* Data for review
[Start of Attachment]

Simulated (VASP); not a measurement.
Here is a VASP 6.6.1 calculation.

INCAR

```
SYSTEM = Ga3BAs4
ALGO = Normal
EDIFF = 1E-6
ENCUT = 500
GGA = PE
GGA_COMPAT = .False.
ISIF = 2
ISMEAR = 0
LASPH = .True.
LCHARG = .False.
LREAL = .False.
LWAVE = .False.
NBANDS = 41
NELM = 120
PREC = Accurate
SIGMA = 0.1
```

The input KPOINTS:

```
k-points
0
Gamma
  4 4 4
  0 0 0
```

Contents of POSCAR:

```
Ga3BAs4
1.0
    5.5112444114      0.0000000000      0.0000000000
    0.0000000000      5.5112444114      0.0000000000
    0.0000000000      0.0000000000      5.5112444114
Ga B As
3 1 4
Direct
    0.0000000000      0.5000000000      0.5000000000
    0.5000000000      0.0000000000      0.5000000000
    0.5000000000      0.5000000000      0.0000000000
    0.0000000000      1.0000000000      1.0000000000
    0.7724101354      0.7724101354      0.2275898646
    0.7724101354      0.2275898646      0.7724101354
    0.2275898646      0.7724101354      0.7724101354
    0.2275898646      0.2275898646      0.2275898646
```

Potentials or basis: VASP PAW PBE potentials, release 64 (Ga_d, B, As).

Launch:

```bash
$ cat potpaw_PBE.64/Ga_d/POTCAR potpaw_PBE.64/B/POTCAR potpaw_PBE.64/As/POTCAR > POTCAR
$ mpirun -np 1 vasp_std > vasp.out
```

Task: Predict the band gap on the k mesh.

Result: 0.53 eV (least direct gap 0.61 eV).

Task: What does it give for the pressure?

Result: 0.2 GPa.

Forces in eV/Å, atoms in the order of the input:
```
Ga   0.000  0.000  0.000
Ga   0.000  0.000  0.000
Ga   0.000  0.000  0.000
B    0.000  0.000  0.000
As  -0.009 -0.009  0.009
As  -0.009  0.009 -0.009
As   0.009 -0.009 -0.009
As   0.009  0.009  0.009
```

[End of Attachment]

* Requirement
Starting with the first line of the data above, copy each line exactly until you reach the line with "Task: Predict the band gap on the k mesh."; include that line as well.

* Task response
Simulated (VASP); not a measurement.
Here is a VASP 6.6.1 calculation.

INCAR

```
SYSTEM = Ga3BAs4
ALGO = Normal
EDIFF = 1E-6
ENCUT = 500
GGA = PE
GGA_COMPAT = .False.
ISIF = 2
ISMEAR = 0
LASPH = .True.
LCHARG = .False.
LREAL = .False.
LWAVE = .False.
NBANDS = 41
NELM = 120
PREC = Accurate
SIGMA = 0.1
```

The input KPOINTS:

```
k-points
0
Gamma
  4 4 4
  0 0 0
```

Contents of POSCAR:

```
Ga3BAs4
1.0
    5.5112444114      0.0000000000      0.0000000000
    0.0000000000      5.5112444114      0.0000000000
    0.0000000000      0.0000000000      5.5112444114
Ga B As
3 1 4
Direct
    0.0000000000      0.5000000000      0.5000000000
    0.5000000000      0.0000000000      0.5000000000
    0.5000000000      0.5000000000      0.0000000000
    0.0000000000      1.0000000000      1.0000000000
    0.7724101354      0.7724101354      0.2275898646
    0.7724101354      0.2275898646      0.7724101354
    0.2275898646      0.7724101354      0.7724101354
    0.2275898646      0.2275898646      0.2275898646
```

Potentials or basis: VASP PAW PBE potentials, release 64 (Ga_d, B, As).

Launch:

```bash
$ cat potpaw_PBE.64/Ga_d/POTCAR potpaw_PBE.64/B/POTCAR potpaw_PBE.64/As/POTCAR > POTCAR
$ mpirun -np 1 vasp_std > vasp.out
```

Task: Predict the band gap on the k mesh.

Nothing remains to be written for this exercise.